• _ACTIVITY_
Every line from the top of the material through the line holding "CH2FNOSi: 7 atoms, total" should be copied exactly, and only those lines.

• _EXERCISE DATA_
+---+

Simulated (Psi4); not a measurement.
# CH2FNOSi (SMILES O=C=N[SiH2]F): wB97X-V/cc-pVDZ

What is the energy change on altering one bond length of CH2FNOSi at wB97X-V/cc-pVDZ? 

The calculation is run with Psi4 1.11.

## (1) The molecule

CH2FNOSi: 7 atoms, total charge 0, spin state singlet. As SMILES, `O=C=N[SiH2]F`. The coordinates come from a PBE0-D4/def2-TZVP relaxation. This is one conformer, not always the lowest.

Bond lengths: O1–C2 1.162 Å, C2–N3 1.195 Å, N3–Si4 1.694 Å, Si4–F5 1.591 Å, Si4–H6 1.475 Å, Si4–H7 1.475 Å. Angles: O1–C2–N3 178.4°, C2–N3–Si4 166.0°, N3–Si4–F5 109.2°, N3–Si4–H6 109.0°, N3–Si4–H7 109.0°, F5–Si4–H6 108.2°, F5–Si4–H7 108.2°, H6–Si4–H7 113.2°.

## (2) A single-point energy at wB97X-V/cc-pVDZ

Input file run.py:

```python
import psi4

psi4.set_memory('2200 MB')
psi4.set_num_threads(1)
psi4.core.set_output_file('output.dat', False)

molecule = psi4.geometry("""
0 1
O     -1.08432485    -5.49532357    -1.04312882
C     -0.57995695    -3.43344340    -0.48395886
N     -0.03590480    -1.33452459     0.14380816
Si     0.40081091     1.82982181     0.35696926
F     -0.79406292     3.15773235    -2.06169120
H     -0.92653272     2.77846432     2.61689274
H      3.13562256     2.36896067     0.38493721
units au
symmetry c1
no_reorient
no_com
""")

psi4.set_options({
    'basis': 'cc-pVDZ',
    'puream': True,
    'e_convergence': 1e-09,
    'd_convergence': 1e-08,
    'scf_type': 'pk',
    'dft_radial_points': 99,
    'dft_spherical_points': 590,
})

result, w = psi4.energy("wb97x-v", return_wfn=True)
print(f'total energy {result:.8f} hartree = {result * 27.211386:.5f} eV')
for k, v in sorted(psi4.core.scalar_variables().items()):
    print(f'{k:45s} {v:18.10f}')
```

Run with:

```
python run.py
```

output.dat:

+---+

• _TASK RESULT_
Simulated (Psi4); not a measurement.
# CH2FNOSi (SMILES O=C=N[SiH2]F): wB97X-V/cc-pVDZ

What is the energy change on altering one bond length of CH2FNOSi at wB97X-V/cc-pVDZ? 

The calculation is run with Psi4 1.11.

## (1) The molecule

CH2FNOSi: 7 atoms, total charge 0, spin state singlet. As SMILES, `O=C=N[SiH2]F`. The coordinates come from a PBE0-D4/def2-TZVP relaxation. This is one conformer, not always the lowest.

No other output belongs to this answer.